___ INPUT DATA ___
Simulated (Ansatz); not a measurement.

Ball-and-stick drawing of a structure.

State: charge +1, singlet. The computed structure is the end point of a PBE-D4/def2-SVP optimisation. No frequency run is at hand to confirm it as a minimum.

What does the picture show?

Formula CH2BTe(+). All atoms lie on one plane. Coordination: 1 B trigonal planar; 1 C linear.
___

## ACTIVITY:
Write out the material above exactly and in full.

## TASK RESPONSE:
Simulated (Ansatz); not a measurement.

Ball-and-stick drawing of a structure.

State: charge +1, singlet. The computed structure is the end point of a PBE-D4/def2-SVP optimisation. No frequency run is at hand to confirm it as a minimum.

What does the picture show?

Formula CH2BTe(+). All atoms lie on one plane. Coordination: 1 B trigonal planar; 1 C linear.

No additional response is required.